SUPPLIED INFORMATION:
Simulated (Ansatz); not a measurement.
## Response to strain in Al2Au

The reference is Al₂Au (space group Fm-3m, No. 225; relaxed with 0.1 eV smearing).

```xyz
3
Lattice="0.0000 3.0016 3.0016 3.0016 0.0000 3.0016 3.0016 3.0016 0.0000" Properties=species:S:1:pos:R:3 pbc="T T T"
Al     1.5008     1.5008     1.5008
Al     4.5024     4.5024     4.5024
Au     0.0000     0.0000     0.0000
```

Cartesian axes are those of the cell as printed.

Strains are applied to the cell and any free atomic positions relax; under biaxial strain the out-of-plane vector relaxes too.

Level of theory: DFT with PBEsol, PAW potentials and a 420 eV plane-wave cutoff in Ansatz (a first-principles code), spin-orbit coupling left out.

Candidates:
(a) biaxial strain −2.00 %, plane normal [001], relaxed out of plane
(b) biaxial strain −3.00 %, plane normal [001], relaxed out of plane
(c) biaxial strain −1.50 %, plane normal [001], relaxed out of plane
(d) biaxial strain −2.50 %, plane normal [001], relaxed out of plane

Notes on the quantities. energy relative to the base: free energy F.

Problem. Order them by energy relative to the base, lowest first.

ACTION ITEM: Would you please reproduce all of the lines above exactly?

EXERCISE ANSWER:
Simulated (Ansatz); not a measurement.
## Response to strain in Al2Au

The reference is Al₂Au (space group Fm-3m, No. 225; relaxed with 0.1 eV smearing).

```xyz
3
Lattice="0.0000 3.0016 3.0016 3.0016 0.0000 3.0016 3.0016 3.0016 0.0000" Properties=species:S:1:pos:R:3 pbc="T T T"
Al     1.5008     1.5008     1.5008
Al     4.5024     4.5024     4.5024
Au     0.0000     0.0000     0.0000
```

Cartesian axes are those of the cell as printed.

Strains are applied to the cell and any free atomic positions relax; under biaxial strain the out-of-plane vector relaxes too.

Level of theory: DFT with PBEsol, PAW potentials and a 420 eV plane-wave cutoff in Ansatz (a first-principles code), spin-orbit coupling left out.

Candidates:
(a) biaxial strain −2.00 %, plane normal [001], relaxed out of plane
(b) biaxial strain −3.00 %, plane normal [001], relaxed out of plane
(c) biaxial strain −1.50 %, plane normal [001], relaxed out of plane
(d) biaxial strain −2.50 %, plane normal [001], relaxed out of plane

Notes on the quantities. energy relative to the base: free energy F.

Problem. Order them by energy relative to the base, lowest first.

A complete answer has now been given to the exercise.